SOURCE DATA =
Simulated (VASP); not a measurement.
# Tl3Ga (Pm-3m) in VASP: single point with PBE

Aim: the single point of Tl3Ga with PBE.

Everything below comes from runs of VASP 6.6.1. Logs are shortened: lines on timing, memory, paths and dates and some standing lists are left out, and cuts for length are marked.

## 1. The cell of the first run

TASK ITEM = Set the listing down again in full, exactly as it was given.

TASK OUTPUT =
Simulated (VASP); not a measurement.
# Tl3Ga (Pm-3m) in VASP: single point with PBE

Aim: the single point of Tl3Ga with PBE.

Everything below comes from runs of VASP 6.6.1. Logs are shortened: lines on timing, memory, paths and dates and some standing lists are left out, and cuts for length are marked.

## 1. The cell of the first run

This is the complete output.